--- BRIEF ---
Type out the data again, word for word and in full.

--- SUPPLIED MATERIAL ---
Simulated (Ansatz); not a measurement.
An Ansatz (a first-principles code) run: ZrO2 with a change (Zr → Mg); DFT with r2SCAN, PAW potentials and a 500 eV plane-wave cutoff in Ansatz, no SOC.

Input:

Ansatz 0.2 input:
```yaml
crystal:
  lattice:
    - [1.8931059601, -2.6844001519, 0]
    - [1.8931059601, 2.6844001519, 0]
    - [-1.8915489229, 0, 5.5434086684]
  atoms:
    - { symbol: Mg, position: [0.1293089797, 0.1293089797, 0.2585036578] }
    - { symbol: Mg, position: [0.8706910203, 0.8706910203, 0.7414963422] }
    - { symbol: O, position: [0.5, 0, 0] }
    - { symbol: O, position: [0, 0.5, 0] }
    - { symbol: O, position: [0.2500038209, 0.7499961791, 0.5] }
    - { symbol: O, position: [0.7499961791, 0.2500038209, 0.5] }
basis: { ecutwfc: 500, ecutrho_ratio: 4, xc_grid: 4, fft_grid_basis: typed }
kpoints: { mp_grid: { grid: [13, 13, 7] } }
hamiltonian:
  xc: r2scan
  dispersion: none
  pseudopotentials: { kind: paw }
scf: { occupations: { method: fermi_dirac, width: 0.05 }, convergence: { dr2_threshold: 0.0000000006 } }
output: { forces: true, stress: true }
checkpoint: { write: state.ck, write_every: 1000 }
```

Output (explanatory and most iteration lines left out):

--- TASK ANSWER ---
Simulated (Ansatz); not a measurement.
An Ansatz (a first-principles code) run: ZrO2 with a change (Zr → Mg); DFT with r2SCAN, PAW potentials and a 500 eV plane-wave cutoff in Ansatz, no SOC.

Input:

Ansatz 0.2 input:
```yaml
crystal:
  lattice:
    - [1.8931059601, -2.6844001519, 0]
    - [1.8931059601, 2.6844001519, 0]
    - [-1.8915489229, 0, 5.5434086684]
  atoms:
    - { symbol: Mg, position: [0.1293089797, 0.1293089797, 0.2585036578] }
    - { symbol: Mg, position: [0.8706910203, 0.8706910203, 0.7414963422] }
    - { symbol: O, position: [0.5, 0, 0] }
    - { symbol: O, position: [0, 0.5, 0] }
    - { symbol: O, position: [0.2500038209, 0.7499961791, 0.5] }
    - { symbol: O, position: [0.7499961791, 0.2500038209, 0.5] }
basis: { ecutwfc: 500, ecutrho_ratio: 4, xc_grid: 4, fft_grid_basis: typed }
kpoints: { mp_grid: { grid: [13, 13, 7] } }
hamiltonian:
  xc: r2scan
  dispersion: none
  pseudopotentials: { kind: paw }
scf: { occupations: { method: fermi_dirac, width: 0.05 }, convergence: { dr2_threshold: 0.0000000006 } }
output: { forces: true, stress: true }
checkpoint: { write: state.ck, write_every: 1000 }
```

Output (explanatory and most iteration lines left out):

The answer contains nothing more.